Assigned task
What do the lines say, reproduced word for word, from the first of the entries below through the line bearing "### What range"?

Provided material

Content starts

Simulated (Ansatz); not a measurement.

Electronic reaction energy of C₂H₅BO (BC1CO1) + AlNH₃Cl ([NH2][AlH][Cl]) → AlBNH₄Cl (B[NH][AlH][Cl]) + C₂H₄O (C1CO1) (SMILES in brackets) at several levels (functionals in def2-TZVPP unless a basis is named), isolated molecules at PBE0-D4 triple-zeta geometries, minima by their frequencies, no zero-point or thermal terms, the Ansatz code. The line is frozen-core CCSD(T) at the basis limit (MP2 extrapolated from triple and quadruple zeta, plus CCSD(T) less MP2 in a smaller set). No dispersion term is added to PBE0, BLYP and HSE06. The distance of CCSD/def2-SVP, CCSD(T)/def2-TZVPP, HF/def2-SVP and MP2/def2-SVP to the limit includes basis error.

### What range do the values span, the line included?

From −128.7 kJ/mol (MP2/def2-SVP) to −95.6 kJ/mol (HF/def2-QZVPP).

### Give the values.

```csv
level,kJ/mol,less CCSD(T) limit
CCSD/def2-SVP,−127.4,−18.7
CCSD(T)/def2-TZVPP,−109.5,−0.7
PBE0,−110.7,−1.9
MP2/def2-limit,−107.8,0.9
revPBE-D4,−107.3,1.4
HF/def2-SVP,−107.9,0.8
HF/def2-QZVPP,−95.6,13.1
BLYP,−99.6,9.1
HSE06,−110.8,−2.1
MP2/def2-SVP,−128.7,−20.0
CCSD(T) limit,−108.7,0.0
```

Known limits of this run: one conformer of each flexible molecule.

Content ends

Response box
Simulated (Ansatz); not a measurement.

Electronic reaction energy of C₂H₅BO (BC1CO1) + AlNH₃Cl ([NH2][AlH][Cl]) → AlBNH₄Cl (B[NH][AlH][Cl]) + C₂H₄O (C1CO1) (SMILES in brackets) at several levels (functionals in def2-TZVPP unless a basis is named), isolated molecules at PBE0-D4 triple-zeta geometries, minima by their frequencies, no zero-point or thermal terms, the Ansatz code. The line is frozen-core CCSD(T) at the basis limit (MP2 extrapolated from triple and quadruple zeta, plus CCSD(T) less MP2 in a smaller set). No dispersion term is added to PBE0, BLYP and HSE06. The distance of CCSD/def2-SVP, CCSD(T)/def2-TZVPP, HF/def2-SVP and MP2/def2-SVP to the limit includes basis error.

### What range do the values span, the line included?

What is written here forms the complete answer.